**Assignment**
Copy the records below without altering a single word.

**Dataset excerpts**
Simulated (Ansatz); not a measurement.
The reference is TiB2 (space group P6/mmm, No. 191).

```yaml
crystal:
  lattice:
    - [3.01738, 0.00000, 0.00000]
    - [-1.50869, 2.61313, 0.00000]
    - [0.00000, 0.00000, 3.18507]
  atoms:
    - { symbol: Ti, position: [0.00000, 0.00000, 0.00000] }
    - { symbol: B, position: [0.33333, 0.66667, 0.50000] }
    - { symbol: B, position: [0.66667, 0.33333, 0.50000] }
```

**Task answer**
Simulated (Ansatz); not a measurement.
The reference is TiB2 (space group P6/mmm, No. 191).

```yaml
crystal:
  lattice:
    - [3.01738, 0.00000, 0.00000]
    - [-1.50869, 2.61313, 0.00000]
    - [0.00000, 0.00000, 3.18507]
  atoms:
    - { symbol: Ti, position: [0.00000, 0.00000, 0.00000] }
    - { symbol: B, position: [0.33333, 0.66667, 0.50000] }
    - { symbol: B, position: [0.66667, 0.33333, 0.50000] }
```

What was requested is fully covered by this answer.